ACTION ITEM:
Please print the entries below exactly, from the line with "0.000 | 0.207 |" through the line with "The largest force is 1.345 eV/A.", including both of those lines and leaving out all others.

═══
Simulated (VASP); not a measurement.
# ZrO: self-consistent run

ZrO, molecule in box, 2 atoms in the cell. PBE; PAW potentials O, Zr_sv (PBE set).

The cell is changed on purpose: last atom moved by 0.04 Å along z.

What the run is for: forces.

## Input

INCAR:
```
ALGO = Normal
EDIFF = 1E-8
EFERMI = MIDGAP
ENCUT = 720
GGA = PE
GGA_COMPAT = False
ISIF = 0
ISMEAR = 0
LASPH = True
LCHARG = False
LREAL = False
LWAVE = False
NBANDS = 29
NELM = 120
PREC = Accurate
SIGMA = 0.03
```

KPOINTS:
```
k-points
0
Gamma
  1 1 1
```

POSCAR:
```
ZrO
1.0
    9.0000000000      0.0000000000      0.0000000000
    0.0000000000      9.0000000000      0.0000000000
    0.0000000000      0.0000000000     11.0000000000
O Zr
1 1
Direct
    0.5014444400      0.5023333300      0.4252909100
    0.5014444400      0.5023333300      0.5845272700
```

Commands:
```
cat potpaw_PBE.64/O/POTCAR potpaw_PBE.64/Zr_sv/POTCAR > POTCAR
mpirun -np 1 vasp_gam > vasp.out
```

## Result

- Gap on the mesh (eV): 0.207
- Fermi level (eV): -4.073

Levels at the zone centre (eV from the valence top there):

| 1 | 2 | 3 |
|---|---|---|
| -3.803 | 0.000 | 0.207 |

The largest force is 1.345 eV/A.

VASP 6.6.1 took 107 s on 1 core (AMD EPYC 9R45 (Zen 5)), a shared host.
═══

EXERCISE RESULT:
| -3.803 | 0.000 | 0.207 |

The largest force is 1.345 eV/A.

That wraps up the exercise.